--

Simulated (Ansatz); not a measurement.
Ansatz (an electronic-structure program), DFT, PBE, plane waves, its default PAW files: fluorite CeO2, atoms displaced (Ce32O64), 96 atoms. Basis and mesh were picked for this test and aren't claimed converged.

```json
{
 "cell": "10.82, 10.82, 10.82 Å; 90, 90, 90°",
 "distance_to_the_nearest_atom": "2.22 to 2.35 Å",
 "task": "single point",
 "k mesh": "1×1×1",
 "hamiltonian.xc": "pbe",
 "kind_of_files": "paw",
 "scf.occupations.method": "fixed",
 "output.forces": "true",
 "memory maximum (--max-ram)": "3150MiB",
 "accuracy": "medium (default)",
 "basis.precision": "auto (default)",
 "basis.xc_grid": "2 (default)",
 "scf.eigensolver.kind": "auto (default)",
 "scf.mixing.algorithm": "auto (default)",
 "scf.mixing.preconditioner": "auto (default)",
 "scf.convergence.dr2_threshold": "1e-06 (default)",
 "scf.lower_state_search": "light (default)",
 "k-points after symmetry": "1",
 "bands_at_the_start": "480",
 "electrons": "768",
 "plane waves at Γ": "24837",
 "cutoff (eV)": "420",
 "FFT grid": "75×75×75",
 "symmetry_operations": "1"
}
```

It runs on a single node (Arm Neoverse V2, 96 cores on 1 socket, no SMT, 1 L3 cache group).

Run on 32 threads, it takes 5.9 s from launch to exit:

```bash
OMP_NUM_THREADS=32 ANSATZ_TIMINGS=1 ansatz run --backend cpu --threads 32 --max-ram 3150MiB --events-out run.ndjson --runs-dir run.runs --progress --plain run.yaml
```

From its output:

--

▶ _Brief_
Each line from the top of the material above, through the one that contains "Ansatz (an electronic-structure", should be restated word for word.

▶ _Exercise response_
Simulated (Ansatz); not a measurement.
Ansatz (an electronic-structure program), DFT, PBE, plane waves, its default PAW files: fluorite CeO2, atoms displaced (Ce32O64), 96 atoms. Basis and mesh were picked for this test and aren't claimed converged.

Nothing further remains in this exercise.